- - - -

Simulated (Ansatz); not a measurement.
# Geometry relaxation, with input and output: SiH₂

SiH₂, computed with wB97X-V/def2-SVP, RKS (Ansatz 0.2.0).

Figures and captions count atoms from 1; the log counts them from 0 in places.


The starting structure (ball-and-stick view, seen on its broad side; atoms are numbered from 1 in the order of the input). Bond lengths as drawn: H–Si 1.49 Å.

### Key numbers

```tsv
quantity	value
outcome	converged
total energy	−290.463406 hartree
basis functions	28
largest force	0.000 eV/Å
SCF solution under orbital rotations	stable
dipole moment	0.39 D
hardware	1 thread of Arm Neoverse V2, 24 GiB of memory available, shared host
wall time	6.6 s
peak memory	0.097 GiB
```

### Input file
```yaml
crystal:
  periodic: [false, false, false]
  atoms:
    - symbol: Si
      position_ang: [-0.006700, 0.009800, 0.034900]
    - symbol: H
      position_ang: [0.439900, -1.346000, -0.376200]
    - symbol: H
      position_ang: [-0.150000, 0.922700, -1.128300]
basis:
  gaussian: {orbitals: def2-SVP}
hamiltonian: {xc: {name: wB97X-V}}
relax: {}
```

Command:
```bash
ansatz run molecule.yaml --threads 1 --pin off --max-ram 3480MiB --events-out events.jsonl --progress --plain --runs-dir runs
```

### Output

- - - -

Required action:
Reprint the data above from the opening line to the line holding "Figures and captions", inclusive, and nothing else.

Exercise output:
Simulated (Ansatz); not a measurement.
# Geometry relaxation, with input and output: SiH₂

SiH₂, computed with wB97X-V/def2-SVP, RKS (Ansatz 0.2.0).

Figures and captions count atoms from 1; the log counts them from 0 in places.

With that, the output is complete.